(Information supplied)

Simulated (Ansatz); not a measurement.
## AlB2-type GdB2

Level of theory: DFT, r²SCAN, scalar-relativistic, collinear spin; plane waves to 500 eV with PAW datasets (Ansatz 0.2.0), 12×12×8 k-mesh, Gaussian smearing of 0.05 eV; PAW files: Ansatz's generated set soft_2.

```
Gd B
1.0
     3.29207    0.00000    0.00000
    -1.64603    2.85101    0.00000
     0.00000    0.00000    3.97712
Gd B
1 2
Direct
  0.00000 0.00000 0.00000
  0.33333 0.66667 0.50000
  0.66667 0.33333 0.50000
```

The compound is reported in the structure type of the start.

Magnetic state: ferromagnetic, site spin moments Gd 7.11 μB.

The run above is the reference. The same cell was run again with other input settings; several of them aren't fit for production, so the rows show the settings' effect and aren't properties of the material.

(End Information supplied)

Work instruction: Would you please repeat exactly the lines above, starting at the line with "## AlB2-type GdB2" and stopping at the line with "Magnetic state: ferromagnetic, site", both included?

Reply:
## AlB2-type GdB2

Level of theory: DFT, r²SCAN, scalar-relativistic, collinear spin; plane waves to 500 eV with PAW datasets (Ansatz 0.2.0), 12×12×8 k-mesh, Gaussian smearing of 0.05 eV; PAW files: Ansatz's generated set soft_2.

```
Gd B
1.0
     3.29207    0.00000    0.00000
    -1.64603    2.85101    0.00000
     0.00000    0.00000    3.97712
Gd B
1 2
Direct
  0.00000 0.00000 0.00000
  0.33333 0.66667 0.50000
  0.66667 0.33333 0.50000
```

The compound is reported in the structure type of the start.

Magnetic state: ferromagnetic, site spin moments Gd 7.11 μB.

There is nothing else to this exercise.